━━━━

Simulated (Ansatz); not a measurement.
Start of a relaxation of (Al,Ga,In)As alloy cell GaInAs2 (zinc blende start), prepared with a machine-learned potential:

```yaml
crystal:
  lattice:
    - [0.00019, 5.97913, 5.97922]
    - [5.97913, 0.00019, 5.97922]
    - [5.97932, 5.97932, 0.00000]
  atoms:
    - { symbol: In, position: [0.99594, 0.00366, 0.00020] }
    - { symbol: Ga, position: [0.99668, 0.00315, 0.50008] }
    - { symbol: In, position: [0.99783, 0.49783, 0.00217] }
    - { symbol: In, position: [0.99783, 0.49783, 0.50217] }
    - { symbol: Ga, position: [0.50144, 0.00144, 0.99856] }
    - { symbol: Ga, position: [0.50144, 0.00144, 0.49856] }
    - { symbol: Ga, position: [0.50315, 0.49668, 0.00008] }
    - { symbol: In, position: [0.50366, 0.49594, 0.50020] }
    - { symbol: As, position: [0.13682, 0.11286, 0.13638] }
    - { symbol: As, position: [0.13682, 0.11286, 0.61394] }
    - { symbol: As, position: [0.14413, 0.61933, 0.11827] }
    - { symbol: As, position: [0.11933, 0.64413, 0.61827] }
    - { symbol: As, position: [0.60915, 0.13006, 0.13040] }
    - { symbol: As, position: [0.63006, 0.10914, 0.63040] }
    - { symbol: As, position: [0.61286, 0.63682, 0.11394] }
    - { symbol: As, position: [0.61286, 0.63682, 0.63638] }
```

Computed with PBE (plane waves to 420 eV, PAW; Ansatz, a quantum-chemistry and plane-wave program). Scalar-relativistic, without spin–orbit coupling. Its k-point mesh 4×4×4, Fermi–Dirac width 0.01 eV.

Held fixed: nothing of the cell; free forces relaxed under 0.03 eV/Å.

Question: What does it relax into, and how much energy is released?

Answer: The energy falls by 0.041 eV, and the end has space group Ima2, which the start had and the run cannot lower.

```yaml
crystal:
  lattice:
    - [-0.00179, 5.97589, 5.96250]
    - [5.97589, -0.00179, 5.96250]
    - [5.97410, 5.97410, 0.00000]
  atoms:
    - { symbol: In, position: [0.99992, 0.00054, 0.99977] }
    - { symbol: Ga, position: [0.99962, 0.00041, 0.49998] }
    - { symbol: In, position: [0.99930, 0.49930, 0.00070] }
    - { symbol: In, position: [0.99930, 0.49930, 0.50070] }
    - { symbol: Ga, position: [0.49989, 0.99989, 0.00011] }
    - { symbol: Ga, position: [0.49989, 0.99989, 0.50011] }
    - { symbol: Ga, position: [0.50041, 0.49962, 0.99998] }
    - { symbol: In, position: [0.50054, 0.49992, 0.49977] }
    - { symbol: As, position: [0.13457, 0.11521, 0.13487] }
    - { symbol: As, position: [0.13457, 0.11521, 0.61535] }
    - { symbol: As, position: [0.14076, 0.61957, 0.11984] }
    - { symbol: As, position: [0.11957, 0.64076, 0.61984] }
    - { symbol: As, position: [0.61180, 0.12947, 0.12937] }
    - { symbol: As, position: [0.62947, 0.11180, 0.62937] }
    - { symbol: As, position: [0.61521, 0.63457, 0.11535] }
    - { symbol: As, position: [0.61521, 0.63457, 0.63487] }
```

━━━━

**ACTIVITY**
Copy out each line of the data above, exactly, if it lies between the line holding "Computed with PBE" and the line holding "Answer: The energy", inclusive; copy no other line.

**TASK OUTPUT**
Computed with PBE (plane waves to 420 eV, PAW; Ansatz, a quantum-chemistry and plane-wave program). Scalar-relativistic, without spin–orbit coupling. Its k-point mesh 4×4×4, Fermi–Dirac width 0.01 eV.

Held fixed: nothing of the cell; free forces relaxed under 0.03 eV/Å.

Question: What does it relax into, and how much energy is released?

Answer: The energy falls by 0.041 eV, and the end has space group Ima2, which the start had and the run cannot lower.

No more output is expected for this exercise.